■ ■ ■ ■ ■

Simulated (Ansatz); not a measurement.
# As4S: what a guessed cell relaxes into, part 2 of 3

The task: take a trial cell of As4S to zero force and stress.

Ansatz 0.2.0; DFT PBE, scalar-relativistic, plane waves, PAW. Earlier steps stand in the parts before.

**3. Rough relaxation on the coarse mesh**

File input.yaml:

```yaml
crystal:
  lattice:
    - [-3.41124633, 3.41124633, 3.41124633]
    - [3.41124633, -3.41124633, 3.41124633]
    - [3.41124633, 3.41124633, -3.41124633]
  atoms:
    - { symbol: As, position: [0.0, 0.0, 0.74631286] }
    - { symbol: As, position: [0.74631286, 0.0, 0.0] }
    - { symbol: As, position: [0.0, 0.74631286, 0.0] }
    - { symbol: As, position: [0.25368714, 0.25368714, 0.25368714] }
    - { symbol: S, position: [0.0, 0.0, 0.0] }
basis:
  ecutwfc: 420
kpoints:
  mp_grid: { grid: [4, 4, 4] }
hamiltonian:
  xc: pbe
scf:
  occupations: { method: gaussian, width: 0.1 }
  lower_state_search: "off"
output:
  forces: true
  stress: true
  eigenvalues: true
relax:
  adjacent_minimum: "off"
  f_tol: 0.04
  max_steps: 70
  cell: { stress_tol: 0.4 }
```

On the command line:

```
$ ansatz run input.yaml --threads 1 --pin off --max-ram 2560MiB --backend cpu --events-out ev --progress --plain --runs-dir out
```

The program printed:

■ ■ ■ ■ ■

Copy exactly the lines above, starting at the opening line and finishing at the line in which "the coarse mesh**" occurs.

Simulated (Ansatz); not a measurement.
# As4S: what a guessed cell relaxes into, part 2 of 3

The task: take a trial cell of As4S to zero force and stress.

Ansatz 0.2.0; DFT PBE, scalar-relativistic, plane waves, PAW. Earlier steps stand in the parts before.

**3. Rough relaxation on the coarse mesh**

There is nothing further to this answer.